--- START ---

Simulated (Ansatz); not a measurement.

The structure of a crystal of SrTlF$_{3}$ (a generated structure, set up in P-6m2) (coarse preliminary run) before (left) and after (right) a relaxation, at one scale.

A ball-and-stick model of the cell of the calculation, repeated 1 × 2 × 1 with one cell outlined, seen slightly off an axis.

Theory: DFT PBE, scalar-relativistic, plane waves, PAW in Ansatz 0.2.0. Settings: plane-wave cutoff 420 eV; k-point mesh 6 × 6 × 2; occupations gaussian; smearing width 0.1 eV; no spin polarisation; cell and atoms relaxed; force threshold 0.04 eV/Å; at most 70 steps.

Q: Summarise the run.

--- END ---

**Assigned task**
Since only part of the listing is wanted, copy exactly the lines from the one holding "A ball-and-stick model" to the one holding "Theory: DFT PBE, scalar-relativistic, plane", both included.

**Solution**
A ball-and-stick model of the cell of the calculation, repeated 1 × 2 × 1 with one cell outlined, seen slightly off an axis.

Theory: DFT PBE, scalar-relativistic, plane waves, PAW in Ansatz 0.2.0. Settings: plane-wave cutoff 420 eV; k-point mesh 6 × 6 × 2; occupations gaussian; smearing width 0.1 eV; no spin polarisation; cell and atoms relaxed; force threshold 0.04 eV/Å; at most 70 steps.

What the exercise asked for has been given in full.